Required action -> Give the listing again in full, exactly as it appears.

Extracted entries ->
»»

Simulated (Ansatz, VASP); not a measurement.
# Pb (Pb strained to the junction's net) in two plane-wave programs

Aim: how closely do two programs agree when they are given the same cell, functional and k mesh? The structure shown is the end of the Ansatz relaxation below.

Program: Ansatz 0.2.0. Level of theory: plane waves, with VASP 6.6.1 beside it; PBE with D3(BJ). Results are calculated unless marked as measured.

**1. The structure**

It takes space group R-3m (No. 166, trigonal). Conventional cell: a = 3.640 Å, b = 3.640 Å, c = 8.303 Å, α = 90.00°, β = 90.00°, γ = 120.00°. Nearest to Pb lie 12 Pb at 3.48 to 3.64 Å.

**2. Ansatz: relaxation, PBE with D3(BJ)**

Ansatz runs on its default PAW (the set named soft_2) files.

««

Written solution ->
Simulated (Ansatz, VASP); not a measurement.
# Pb (Pb strained to the junction's net) in two plane-wave programs

Aim: how closely do two programs agree when they are given the same cell, functional and k mesh? The structure shown is the end of the Ansatz relaxation below.

Program: Ansatz 0.2.0. Level of theory: plane waves, with VASP 6.6.1 beside it; PBE with D3(BJ). Results are calculated unless marked as measured.

**1. The structure**

It takes space group R-3m (No. 166, trigonal). Conventional cell: a = 3.640 Å, b = 3.640 Å, c = 8.303 Å, α = 90.00°, β = 90.00°, γ = 120.00°. Nearest to Pb lie 12 Pb at 3.48 to 3.64 Å.

**2. Ansatz: relaxation, PBE with D3(BJ)**

Ansatz runs on its default PAW (the set named soft_2) files.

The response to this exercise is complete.